EXERCISE ▸
Copy out exactly the lines from the start of the data to the line containing "Atom | Electrons |". Include both.

========================
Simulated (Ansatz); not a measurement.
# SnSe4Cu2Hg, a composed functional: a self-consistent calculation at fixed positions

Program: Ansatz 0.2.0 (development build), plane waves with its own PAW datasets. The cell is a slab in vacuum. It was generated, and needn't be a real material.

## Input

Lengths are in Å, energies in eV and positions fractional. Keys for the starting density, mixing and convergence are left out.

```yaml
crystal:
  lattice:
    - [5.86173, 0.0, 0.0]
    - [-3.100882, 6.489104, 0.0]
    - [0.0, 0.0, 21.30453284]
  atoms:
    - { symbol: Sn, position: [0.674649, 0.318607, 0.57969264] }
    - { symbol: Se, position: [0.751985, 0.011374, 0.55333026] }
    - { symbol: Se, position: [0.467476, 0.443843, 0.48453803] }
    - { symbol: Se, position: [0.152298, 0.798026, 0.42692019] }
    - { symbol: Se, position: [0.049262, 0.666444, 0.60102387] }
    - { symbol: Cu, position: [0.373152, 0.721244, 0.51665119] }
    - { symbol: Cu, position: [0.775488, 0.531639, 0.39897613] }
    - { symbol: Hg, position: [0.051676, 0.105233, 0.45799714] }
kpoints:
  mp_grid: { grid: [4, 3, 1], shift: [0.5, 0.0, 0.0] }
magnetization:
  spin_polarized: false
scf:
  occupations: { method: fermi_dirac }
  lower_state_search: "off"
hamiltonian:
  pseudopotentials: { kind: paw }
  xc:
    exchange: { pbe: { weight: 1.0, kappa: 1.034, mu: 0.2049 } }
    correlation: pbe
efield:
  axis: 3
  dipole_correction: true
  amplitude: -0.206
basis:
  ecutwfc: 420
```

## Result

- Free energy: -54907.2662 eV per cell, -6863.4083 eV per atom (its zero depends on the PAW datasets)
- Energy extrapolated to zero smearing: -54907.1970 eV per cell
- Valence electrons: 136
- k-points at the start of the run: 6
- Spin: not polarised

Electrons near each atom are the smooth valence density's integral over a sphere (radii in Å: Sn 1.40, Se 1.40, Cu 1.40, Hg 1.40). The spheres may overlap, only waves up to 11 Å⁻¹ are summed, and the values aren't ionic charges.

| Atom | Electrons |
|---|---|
========================

REPLY ▸
Simulated (Ansatz); not a measurement.
# SnSe4Cu2Hg, a composed functional: a self-consistent calculation at fixed positions

Program: Ansatz 0.2.0 (development build), plane waves with its own PAW datasets. The cell is a slab in vacuum. It was generated, and needn't be a real material.

## Input

Lengths are in Å, energies in eV and positions fractional. Keys for the starting density, mixing and convergence are left out.

```yaml
crystal:
  lattice:
    - [5.86173, 0.0, 0.0]
    - [-3.100882, 6.489104, 0.0]
    - [0.0, 0.0, 21.30453284]
  atoms:
    - { symbol: Sn, position: [0.674649, 0.318607, 0.57969264] }
    - { symbol: Se, position: [0.751985, 0.011374, 0.55333026] }
    - { symbol: Se, position: [0.467476, 0.443843, 0.48453803] }
    - { symbol: Se, position: [0.152298, 0.798026, 0.42692019] }
    - { symbol: Se, position: [0.049262, 0.666444, 0.60102387] }
    - { symbol: Cu, position: [0.373152, 0.721244, 0.51665119] }
    - { symbol: Cu, position: [0.775488, 0.531639, 0.39897613] }
    - { symbol: Hg, position: [0.051676, 0.105233, 0.45799714] }
kpoints:
  mp_grid: { grid: [4, 3, 1], shift: [0.5, 0.0, 0.0] }
magnetization:
  spin_polarized: false
scf:
  occupations: { method: fermi_dirac }
  lower_state_search: "off"
hamiltonian:
  pseudopotentials: { kind: paw }
  xc:
    exchange: { pbe: { weight: 1.0, kappa: 1.034, mu: 0.2049 } }
    correlation: pbe
efield:
  axis: 3
  dipole_correction: true
  amplitude: -0.206
basis:
  ecutwfc: 420
```

## Result

- Free energy: -54907.2662 eV per cell, -6863.4083 eV per atom (its zero depends on the PAW datasets)
- Energy extrapolated to zero smearing: -54907.1970 eV per cell
- Valence electrons: 136
- k-points at the start of the run: 6
- Spin: not polarised

Electrons near each atom are the smooth valence density's integral over a sphere (radii in Å: Sn 1.40, Se 1.40, Cu 1.40, Hg 1.40). The spheres may overlap, only waves up to 11 Å⁻¹ are summed, and the values aren't ionic charges.

| Atom | Electrons |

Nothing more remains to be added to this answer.